** Data supplied follows **

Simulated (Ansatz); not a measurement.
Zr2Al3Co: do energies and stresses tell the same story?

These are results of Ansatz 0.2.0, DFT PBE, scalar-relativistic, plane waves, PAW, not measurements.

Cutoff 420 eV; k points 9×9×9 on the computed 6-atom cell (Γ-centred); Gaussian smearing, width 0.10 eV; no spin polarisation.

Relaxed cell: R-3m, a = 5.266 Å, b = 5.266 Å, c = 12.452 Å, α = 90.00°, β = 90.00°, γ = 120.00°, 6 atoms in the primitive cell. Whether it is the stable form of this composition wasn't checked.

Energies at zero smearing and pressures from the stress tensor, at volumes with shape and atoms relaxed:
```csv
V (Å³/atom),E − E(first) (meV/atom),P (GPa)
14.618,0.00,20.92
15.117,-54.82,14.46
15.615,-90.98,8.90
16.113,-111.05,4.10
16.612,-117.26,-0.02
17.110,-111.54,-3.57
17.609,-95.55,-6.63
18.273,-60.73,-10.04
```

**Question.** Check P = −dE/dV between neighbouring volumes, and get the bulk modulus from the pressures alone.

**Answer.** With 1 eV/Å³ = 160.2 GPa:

** End of Data supplied **

> [Exercise] Without leaving anything out, retype the material exactly.

> [Your response]
Simulated (Ansatz); not a measurement.
Zr2Al3Co: do energies and stresses tell the same story?

These are results of Ansatz 0.2.0, DFT PBE, scalar-relativistic, plane waves, PAW, not measurements.

Cutoff 420 eV; k points 9×9×9 on the computed 6-atom cell (Γ-centred); Gaussian smearing, width 0.10 eV; no spin polarisation.

Relaxed cell: R-3m, a = 5.266 Å, b = 5.266 Å, c = 12.452 Å, α = 90.00°, β = 90.00°, γ = 120.00°, 6 atoms in the primitive cell. Whether it is the stable form of this composition wasn't checked.

Energies at zero smearing and pressures from the stress tensor, at volumes with shape and atoms relaxed:
```csv
V (Å³/atom),E − E(first) (meV/atom),P (GPa)
14.618,0.00,20.92
15.117,-54.82,14.46
15.615,-90.98,8.90
16.113,-111.05,4.10
16.612,-117.26,-0.02
17.110,-111.54,-3.57
17.609,-95.55,-6.63
18.273,-60.73,-10.04
```

**Question.** Check P = −dE/dV between neighbouring volumes, and get the bulk modulus from the pressures alone.

**Answer.** With 1 eV/Å³ = 160.2 GPa:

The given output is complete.